##### RECORD EXTRACTS #####

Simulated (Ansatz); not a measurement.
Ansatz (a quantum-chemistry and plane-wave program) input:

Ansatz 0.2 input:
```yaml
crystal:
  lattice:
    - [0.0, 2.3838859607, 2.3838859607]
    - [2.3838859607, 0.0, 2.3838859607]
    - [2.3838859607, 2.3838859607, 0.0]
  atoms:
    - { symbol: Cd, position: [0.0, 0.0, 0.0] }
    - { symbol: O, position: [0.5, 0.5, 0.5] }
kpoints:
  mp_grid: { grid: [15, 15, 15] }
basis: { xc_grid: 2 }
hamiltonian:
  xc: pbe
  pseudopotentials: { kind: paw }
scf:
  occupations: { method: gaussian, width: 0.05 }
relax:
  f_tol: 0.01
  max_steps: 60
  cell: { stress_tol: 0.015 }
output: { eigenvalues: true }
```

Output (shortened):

#####

Restate the listing word for word.

RESPONSE AREA ▸
Simulated (Ansatz); not a measurement.
Ansatz (a quantum-chemistry and plane-wave program) input:

Ansatz 0.2 input:
```yaml
crystal:
  lattice:
    - [0.0, 2.3838859607, 2.3838859607]
    - [2.3838859607, 0.0, 2.3838859607]
    - [2.3838859607, 2.3838859607, 0.0]
  atoms:
    - { symbol: Cd, position: [0.0, 0.0, 0.0] }
    - { symbol: O, position: [0.5, 0.5, 0.5] }
kpoints:
  mp_grid: { grid: [15, 15, 15] }
basis: { xc_grid: 2 }
hamiltonian:
  xc: pbe
  pseudopotentials: { kind: paw }
scf:
  occupations: { method: gaussian, width: 0.05 }
relax:
  f_tol: 0.01
  max_steps: 60
  cell: { stress_tol: 0.015 }
output: { eigenvalues: true }
```

Output (shortened):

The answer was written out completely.